+===+

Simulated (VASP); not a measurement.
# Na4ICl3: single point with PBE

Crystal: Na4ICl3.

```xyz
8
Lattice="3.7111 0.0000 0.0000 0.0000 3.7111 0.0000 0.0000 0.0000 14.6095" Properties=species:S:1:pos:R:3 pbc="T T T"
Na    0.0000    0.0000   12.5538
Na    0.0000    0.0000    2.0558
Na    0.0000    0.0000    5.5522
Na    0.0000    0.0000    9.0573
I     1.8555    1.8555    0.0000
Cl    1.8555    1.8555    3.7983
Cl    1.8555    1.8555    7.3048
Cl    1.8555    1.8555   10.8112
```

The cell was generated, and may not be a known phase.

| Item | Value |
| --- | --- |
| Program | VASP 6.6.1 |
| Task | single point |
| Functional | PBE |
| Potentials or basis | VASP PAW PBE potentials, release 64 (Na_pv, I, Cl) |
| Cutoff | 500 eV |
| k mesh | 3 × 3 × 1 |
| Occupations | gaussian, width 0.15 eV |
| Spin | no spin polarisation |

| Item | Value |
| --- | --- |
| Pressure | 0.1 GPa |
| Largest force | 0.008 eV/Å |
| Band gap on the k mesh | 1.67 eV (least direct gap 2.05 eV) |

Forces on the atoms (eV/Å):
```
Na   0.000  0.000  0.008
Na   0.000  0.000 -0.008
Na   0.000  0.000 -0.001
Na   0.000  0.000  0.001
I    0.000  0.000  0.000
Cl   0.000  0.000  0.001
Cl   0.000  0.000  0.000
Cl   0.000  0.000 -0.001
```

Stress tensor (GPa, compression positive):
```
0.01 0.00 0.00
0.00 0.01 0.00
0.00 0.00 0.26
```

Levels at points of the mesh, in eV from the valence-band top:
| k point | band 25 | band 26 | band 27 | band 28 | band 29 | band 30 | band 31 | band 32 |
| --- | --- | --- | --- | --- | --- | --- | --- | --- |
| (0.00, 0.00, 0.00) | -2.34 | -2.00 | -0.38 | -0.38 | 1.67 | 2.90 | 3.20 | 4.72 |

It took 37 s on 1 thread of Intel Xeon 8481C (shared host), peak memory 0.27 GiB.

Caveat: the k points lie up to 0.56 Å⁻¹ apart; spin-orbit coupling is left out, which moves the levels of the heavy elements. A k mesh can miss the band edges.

+===+

Reproduce the entries exactly, starting at their first line and stopping after the line with "gap 2.05 eV) |".

Exercise answer =
Simulated (VASP); not a measurement.
# Na4ICl3: single point with PBE

Crystal: Na4ICl3.

```xyz
8
Lattice="3.7111 0.0000 0.0000 0.0000 3.7111 0.0000 0.0000 0.0000 14.6095" Properties=species:S:1:pos:R:3 pbc="T T T"
Na    0.0000    0.0000   12.5538
Na    0.0000    0.0000    2.0558
Na    0.0000    0.0000    5.5522
Na    0.0000    0.0000    9.0573
I     1.8555    1.8555    0.0000
Cl    1.8555    1.8555    3.7983
Cl    1.8555    1.8555    7.3048
Cl    1.8555    1.8555   10.8112
```

The cell was generated, and may not be a known phase.

| Item | Value |
| --- | --- |
| Program | VASP 6.6.1 |
| Task | single point |
| Functional | PBE |
| Potentials or basis | VASP PAW PBE potentials, release 64 (Na_pv, I, Cl) |
| Cutoff | 500 eV |
| k mesh | 3 × 3 × 1 |
| Occupations | gaussian, width 0.15 eV |
| Spin | no spin polarisation |

| Item | Value |
| --- | --- |
| Pressure | 0.1 GPa |
| Largest force | 0.008 eV/Å |
| Band gap on the k mesh | 1.67 eV (least direct gap 2.05 eV) |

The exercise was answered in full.